Material shown
* * * *

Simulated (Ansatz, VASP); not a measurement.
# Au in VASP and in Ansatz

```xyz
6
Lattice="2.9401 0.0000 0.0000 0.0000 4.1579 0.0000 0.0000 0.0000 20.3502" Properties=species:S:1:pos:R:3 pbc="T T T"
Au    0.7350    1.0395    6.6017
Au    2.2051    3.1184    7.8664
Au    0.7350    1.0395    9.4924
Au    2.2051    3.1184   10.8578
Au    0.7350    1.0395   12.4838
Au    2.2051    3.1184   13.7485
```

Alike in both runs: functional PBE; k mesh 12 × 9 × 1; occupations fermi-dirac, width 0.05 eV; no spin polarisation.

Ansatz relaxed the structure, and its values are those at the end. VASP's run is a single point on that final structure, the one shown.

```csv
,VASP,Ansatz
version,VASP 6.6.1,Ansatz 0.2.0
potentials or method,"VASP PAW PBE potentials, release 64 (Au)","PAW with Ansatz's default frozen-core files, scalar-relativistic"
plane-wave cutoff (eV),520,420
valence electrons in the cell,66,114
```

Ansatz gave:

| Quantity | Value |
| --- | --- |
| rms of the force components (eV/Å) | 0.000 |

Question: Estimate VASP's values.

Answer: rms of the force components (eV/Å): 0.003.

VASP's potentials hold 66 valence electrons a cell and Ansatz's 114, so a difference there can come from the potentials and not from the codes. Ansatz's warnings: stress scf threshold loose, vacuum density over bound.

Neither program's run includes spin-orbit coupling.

* * * *

Requirement
Could you repeat exactly the lines above from the line with "Answer: rms of" up to and including the line with "VASP's potentials hold", and only those?

Answer space
Answer: rms of the force components (eV/Å): 0.003.

VASP's potentials hold 66 valence electrons a cell and Ansatz's 114, so a difference there can come from the potentials and not from the codes. Ansatz's warnings: stress scf threshold loose, vacuum density over bound.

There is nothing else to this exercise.